--- START ---

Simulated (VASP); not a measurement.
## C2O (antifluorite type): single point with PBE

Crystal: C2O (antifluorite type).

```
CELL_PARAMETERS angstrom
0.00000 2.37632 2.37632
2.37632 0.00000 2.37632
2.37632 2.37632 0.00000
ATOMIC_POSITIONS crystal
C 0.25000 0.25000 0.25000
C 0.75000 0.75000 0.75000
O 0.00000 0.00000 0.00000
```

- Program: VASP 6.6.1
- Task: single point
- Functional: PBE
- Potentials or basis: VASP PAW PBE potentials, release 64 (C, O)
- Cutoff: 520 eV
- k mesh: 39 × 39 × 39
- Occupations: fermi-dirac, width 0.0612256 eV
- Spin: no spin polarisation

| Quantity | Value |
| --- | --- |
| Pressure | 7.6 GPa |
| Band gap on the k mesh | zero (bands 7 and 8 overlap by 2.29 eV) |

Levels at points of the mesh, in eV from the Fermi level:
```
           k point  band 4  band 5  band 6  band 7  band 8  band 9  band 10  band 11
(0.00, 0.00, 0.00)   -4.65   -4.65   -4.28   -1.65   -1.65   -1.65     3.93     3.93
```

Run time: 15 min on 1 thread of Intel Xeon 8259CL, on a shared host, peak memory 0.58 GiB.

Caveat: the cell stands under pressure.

--- END ---

• _Required action_: Of the entries above, transcribe exactly those lines that fall between the line containing "- Cutoff: 520 eV" and the line containing "Run time: 15", together with those two lines.

• _Result_:
- Cutoff: 520 eV
- k mesh: 39 × 39 × 39
- Occupations: fermi-dirac, width 0.0612256 eV
- Spin: no spin polarisation

| Quantity | Value |
| --- | --- |
| Pressure | 7.6 GPa |
| Band gap on the k mesh | zero (bands 7 and 8 overlap by 2.29 eV) |

Levels at points of the mesh, in eV from the Fermi level:
```
           k point  band 4  band 5  band 6  band 7  band 8  band 9  band 10  band 11
(0.00, 0.00, 0.00)   -4.65   -4.65   -4.28   -1.65   -1.65   -1.65     3.93     3.93
```

Run time: 15 min on 1 thread of Intel Xeon 8259CL, on a shared host, peak memory 0.58 GiB.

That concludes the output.